### Excerpted data
>>>>
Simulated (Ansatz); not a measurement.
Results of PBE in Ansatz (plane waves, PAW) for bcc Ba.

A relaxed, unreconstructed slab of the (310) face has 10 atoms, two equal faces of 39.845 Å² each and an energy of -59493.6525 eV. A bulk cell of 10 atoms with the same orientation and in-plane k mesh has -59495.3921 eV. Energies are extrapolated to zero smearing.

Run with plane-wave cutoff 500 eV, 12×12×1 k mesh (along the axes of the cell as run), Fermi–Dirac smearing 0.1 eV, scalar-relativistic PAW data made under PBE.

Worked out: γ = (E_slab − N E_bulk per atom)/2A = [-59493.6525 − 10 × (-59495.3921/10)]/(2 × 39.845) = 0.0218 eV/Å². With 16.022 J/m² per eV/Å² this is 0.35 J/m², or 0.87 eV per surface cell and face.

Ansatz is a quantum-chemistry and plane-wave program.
<<<<

### Assignment
Your task is to set down only the lines that run from the opening of the listing to the line with "Worked out: γ", both ends included, each unchanged.

### Exercise answer
Simulated (Ansatz); not a measurement.
Results of PBE in Ansatz (plane waves, PAW) for bcc Ba.

A relaxed, unreconstructed slab of the (310) face has 10 atoms, two equal faces of 39.845 Å² each and an energy of -59493.6525 eV. A bulk cell of 10 atoms with the same orientation and in-plane k mesh has -59495.3921 eV. Energies are extrapolated to zero smearing.

Run with plane-wave cutoff 500 eV, 12×12×1 k mesh (along the axes of the cell as run), Fermi–Dirac smearing 0.1 eV, scalar-relativistic PAW data made under PBE.

Worked out: γ = (E_slab − N E_bulk per atom)/2A = [-59493.6525 − 10 × (-59495.3921/10)]/(2 × 39.845) = 0.0218 eV/Å². With 16.022 J/m² per eV/Å² this is 0.35 J/m², or 0.87 eV per surface cell and face.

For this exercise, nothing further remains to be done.